====================

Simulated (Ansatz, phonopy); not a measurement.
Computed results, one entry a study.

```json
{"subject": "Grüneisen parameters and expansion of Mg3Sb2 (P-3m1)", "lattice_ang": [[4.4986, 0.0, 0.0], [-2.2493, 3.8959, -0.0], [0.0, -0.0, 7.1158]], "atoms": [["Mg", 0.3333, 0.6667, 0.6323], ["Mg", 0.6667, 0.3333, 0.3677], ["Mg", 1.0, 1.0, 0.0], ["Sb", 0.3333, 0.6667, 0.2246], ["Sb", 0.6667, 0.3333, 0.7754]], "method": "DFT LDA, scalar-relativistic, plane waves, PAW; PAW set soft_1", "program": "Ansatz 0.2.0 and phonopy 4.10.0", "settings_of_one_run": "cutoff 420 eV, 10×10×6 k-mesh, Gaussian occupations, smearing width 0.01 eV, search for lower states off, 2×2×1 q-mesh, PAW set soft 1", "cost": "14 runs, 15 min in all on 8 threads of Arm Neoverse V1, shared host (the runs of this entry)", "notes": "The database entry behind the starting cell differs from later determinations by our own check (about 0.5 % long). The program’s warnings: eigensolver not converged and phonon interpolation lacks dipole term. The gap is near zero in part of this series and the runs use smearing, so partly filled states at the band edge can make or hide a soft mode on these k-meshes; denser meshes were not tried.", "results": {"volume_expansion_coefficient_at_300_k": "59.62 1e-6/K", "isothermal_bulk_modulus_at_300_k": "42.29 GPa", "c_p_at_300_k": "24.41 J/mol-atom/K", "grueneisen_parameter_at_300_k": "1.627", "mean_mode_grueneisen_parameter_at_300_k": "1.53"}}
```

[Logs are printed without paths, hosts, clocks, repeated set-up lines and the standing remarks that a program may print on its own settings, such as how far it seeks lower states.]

====================

| Assigned task |
Write out the data again, exactly and in full.

| Worked solution |
Simulated (Ansatz, phonopy); not a measurement.
Computed results, one entry a study.

```json
{"subject": "Grüneisen parameters and expansion of Mg3Sb2 (P-3m1)", "lattice_ang": [[4.4986, 0.0, 0.0], [-2.2493, 3.8959, -0.0], [0.0, -0.0, 7.1158]], "atoms": [["Mg", 0.3333, 0.6667, 0.6323], ["Mg", 0.6667, 0.3333, 0.3677], ["Mg", 1.0, 1.0, 0.0], ["Sb", 0.3333, 0.6667, 0.2246], ["Sb", 0.6667, 0.3333, 0.7754]], "method": "DFT LDA, scalar-relativistic, plane waves, PAW; PAW set soft_1", "program": "Ansatz 0.2.0 and phonopy 4.10.0", "settings_of_one_run": "cutoff 420 eV, 10×10×6 k-mesh, Gaussian occupations, smearing width 0.01 eV, search for lower states off, 2×2×1 q-mesh, PAW set soft 1", "cost": "14 runs, 15 min in all on 8 threads of Arm Neoverse V1, shared host (the runs of this entry)", "notes": "The database entry behind the starting cell differs from later determinations by our own check (about 0.5 % long). The program’s warnings: eigensolver not converged and phonon interpolation lacks dipole term. The gap is near zero in part of this series and the runs use smearing, so partly filled states at the band edge can make or hide a soft mode on these k-meshes; denser meshes were not tried.", "results": {"volume_expansion_coefficient_at_300_k": "59.62 1e-6/K", "isothermal_bulk_modulus_at_300_k": "42.29 GPa", "c_p_at_300_k": "24.41 J/mol-atom/K", "grueneisen_parameter_at_300_k": "1.627", "mean_mode_grueneisen_parameter_at_300_k": "1.53"}}
```

[Logs are printed without paths, hosts, clocks, repeated set-up lines and the standing remarks that a program may print on its own settings, such as how far it seeks lower states.]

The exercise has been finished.